> _Task item_
Please give back word for word the lines of the material below between the line containing "Without a calculation: in" and the line containing "A force must", inclusive.

════════

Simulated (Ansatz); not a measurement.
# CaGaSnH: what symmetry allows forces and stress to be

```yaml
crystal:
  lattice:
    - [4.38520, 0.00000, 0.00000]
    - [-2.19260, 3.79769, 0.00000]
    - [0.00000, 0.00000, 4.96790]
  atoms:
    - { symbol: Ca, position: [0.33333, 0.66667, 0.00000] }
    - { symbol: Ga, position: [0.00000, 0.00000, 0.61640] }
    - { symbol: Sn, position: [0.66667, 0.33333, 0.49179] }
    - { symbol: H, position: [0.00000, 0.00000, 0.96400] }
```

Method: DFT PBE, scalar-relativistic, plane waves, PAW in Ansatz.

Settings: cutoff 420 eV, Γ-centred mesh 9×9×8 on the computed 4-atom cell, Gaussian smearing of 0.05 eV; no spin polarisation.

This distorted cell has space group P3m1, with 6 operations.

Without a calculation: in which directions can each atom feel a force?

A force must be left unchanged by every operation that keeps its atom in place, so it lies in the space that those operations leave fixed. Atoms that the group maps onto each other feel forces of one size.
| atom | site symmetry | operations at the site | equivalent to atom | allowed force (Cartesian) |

════════

> _Task solution_
Without a calculation: in which directions can each atom feel a force?

A force must be left unchanged by every operation that keeps its atom in place, so it lies in the space that those operations leave fixed. Atoms that the group maps onto each other feel forces of one size.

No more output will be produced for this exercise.